RECORDED DATA:
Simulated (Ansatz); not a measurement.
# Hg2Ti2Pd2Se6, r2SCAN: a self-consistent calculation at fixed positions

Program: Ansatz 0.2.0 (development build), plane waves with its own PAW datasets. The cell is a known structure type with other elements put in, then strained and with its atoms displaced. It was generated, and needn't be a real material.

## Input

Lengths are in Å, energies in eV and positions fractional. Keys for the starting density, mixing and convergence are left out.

ACTION ITEM: Each entry above needs to be returned exactly as written.

EXERCISE RESPONSE:
Simulated (Ansatz); not a measurement.
# Hg2Ti2Pd2Se6, r2SCAN: a self-consistent calculation at fixed positions

Program: Ansatz 0.2.0 (development build), plane waves with its own PAW datasets. The cell is a known structure type with other elements put in, then strained and with its atoms displaced. It was generated, and needn't be a real material.

## Input

Lengths are in Å, energies in eV and positions fractional. Keys for the starting density, mixing and convergence are left out.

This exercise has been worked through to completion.